→ **INFORMATION GIVEN**:
*****

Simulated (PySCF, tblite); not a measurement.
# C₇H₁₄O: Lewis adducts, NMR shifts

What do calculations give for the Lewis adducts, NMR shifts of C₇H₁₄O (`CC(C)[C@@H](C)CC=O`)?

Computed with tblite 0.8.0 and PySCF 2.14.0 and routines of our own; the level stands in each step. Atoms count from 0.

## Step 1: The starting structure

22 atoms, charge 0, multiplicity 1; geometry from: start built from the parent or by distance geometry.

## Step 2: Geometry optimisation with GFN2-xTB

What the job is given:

*****

→ **WORK TASK**:
Word for word, restate each record in the listing.

→ **YOUR RESPONSE**:
Simulated (PySCF, tblite); not a measurement.
# C₇H₁₄O: Lewis adducts, NMR shifts

What do calculations give for the Lewis adducts, NMR shifts of C₇H₁₄O (`CC(C)[C@@H](C)CC=O`)?

Computed with tblite 0.8.0 and PySCF 2.14.0 and routines of our own; the level stands in each step. Atoms count from 0.

## Step 1: The starting structure

22 atoms, charge 0, multiplicity 1; geometry from: start built from the parent or by distance geometry.

## Step 2: Geometry optimisation with GFN2-xTB

What the job is given:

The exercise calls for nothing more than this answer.